Entries provided START

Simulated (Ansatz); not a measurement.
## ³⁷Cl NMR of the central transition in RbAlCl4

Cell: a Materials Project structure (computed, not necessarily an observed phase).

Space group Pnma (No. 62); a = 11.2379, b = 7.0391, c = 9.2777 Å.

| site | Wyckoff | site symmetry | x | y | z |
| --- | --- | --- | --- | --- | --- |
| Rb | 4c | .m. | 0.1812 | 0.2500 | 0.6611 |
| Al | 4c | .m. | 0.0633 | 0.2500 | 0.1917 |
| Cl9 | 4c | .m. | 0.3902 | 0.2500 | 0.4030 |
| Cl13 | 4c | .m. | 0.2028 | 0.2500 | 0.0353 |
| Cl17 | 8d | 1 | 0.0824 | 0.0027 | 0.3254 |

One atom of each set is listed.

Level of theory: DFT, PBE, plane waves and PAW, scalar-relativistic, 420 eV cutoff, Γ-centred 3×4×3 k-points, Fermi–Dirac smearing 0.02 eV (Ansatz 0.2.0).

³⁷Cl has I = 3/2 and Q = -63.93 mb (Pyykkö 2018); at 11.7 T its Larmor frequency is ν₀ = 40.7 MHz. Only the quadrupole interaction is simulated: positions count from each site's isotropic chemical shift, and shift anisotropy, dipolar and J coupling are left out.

Entries provided END

Activity - The whole of the material above is to be restated exactly.

Reply -
Simulated (Ansatz); not a measurement.
## ³⁷Cl NMR of the central transition in RbAlCl4

Cell: a Materials Project structure (computed, not necessarily an observed phase).

Space group Pnma (No. 62); a = 11.2379, b = 7.0391, c = 9.2777 Å.

| site | Wyckoff | site symmetry | x | y | z |
| --- | --- | --- | --- | --- | --- |
| Rb | 4c | .m. | 0.1812 | 0.2500 | 0.6611 |
| Al | 4c | .m. | 0.0633 | 0.2500 | 0.1917 |
| Cl9 | 4c | .m. | 0.3902 | 0.2500 | 0.4030 |
| Cl13 | 4c | .m. | 0.2028 | 0.2500 | 0.0353 |
| Cl17 | 8d | 1 | 0.0824 | 0.0027 | 0.3254 |

One atom of each set is listed.

Level of theory: DFT, PBE, plane waves and PAW, scalar-relativistic, 420 eV cutoff, Γ-centred 3×4×3 k-points, Fermi–Dirac smearing 0.02 eV (Ansatz 0.2.0).

³⁷Cl has I = 3/2 and Q = -63.93 mb (Pyykkö 2018); at 11.7 T its Larmor frequency is ν₀ = 40.7 MHz. Only the quadrupole interaction is simulated: positions count from each site's isotropic chemical shift, and shift anisotropy, dipolar and J coupling are left out.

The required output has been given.